**Work item**. Taking the first line of the listing as the start and the line containing "Question: And the lowest?" as the end, reproduce everything in between exactly, both ends included.

**Excerpted data**.
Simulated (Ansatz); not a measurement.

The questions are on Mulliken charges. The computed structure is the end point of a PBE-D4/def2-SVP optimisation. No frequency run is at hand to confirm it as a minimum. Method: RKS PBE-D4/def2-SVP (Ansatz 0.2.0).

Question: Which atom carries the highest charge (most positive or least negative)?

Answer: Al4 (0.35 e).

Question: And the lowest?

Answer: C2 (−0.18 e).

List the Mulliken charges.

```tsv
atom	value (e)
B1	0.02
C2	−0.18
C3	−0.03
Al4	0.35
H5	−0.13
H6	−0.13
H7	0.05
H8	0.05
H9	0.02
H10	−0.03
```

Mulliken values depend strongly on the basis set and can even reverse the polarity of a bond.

**Answer box**.
Simulated (Ansatz); not a measurement.

The questions are on Mulliken charges. The computed structure is the end point of a PBE-D4/def2-SVP optimisation. No frequency run is at hand to confirm it as a minimum. Method: RKS PBE-D4/def2-SVP (Ansatz 0.2.0).

Question: Which atom carries the highest charge (most positive or least negative)?

Answer: Al4 (0.35 e).

Question: And the lowest?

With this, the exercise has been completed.